### WORK ITEM
Transcribe the data exactly, stopping after the "Cutoff: 520 eV" line.

—————
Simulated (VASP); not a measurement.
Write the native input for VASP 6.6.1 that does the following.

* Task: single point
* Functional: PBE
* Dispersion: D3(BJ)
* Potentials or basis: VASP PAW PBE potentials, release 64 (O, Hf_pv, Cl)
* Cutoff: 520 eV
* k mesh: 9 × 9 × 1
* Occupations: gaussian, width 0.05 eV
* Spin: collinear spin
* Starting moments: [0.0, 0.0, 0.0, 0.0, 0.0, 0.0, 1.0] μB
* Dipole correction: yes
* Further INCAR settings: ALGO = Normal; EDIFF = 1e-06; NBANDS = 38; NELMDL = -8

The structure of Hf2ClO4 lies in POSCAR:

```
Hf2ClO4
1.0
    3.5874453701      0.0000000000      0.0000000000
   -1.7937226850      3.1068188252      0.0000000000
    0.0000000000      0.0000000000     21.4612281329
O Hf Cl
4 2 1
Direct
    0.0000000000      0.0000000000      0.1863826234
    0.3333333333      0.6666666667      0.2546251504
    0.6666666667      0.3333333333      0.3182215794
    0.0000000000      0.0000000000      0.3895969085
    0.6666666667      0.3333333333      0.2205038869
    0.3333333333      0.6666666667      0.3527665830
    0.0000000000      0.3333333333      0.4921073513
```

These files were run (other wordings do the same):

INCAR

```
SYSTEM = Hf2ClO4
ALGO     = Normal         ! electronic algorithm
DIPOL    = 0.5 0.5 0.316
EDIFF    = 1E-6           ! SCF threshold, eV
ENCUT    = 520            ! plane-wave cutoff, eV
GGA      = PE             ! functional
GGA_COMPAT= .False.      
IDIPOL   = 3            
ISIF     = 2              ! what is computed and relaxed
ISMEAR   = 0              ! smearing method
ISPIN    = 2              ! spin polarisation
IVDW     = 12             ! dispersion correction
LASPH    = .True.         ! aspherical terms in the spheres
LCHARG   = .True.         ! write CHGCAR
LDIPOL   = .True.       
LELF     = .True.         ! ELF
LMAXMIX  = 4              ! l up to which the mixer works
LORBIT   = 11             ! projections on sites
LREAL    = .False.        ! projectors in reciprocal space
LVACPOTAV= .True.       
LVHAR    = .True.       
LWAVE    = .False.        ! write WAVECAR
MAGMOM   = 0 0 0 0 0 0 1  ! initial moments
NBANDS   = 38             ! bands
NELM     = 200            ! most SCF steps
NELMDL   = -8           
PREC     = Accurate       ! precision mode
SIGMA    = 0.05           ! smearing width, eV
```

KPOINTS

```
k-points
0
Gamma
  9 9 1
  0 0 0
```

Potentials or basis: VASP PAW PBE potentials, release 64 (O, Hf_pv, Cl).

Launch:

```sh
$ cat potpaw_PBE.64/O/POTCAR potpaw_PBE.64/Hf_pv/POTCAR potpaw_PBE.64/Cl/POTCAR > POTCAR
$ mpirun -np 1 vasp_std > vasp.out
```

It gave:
—————

### TASK SOLUTION
Simulated (VASP); not a measurement.
Write the native input for VASP 6.6.1 that does the following.

* Task: single point
* Functional: PBE
* Dispersion: D3(BJ)
* Potentials or basis: VASP PAW PBE potentials, release 64 (O, Hf_pv, Cl)
* Cutoff: 520 eV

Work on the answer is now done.